#### [Task item]
Set each line of the data down exactly, please.

#### [Entries shown]
* * * *
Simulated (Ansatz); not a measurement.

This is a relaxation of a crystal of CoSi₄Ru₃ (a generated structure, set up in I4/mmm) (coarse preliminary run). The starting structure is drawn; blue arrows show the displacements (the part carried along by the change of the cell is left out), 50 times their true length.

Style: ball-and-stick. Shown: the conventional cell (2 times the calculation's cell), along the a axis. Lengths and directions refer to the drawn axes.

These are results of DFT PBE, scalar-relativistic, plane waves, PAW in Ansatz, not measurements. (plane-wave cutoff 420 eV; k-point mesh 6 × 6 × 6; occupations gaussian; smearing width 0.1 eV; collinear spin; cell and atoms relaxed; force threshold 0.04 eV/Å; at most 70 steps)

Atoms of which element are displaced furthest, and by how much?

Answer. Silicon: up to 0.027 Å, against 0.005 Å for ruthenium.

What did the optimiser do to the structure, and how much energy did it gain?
* * * *

#### [Task result]
Simulated (Ansatz); not a measurement.

This is a relaxation of a crystal of CoSi₄Ru₃ (a generated structure, set up in I4/mmm) (coarse preliminary run). The starting structure is drawn; blue arrows show the displacements (the part carried along by the change of the cell is left out), 50 times their true length.

Style: ball-and-stick. Shown: the conventional cell (2 times the calculation's cell), along the a axis. Lengths and directions refer to the drawn axes.

These are results of DFT PBE, scalar-relativistic, plane waves, PAW in Ansatz, not measurements. (plane-wave cutoff 420 eV; k-point mesh 6 × 6 × 6; occupations gaussian; smearing width 0.1 eV; collinear spin; cell and atoms relaxed; force threshold 0.04 eV/Å; at most 70 steps)

Atoms of which element are displaced furthest, and by how much?

Answer. Silicon: up to 0.027 Å, against 0.005 Å for ruthenium.

What did the optimiser do to the structure, and how much energy did it gain?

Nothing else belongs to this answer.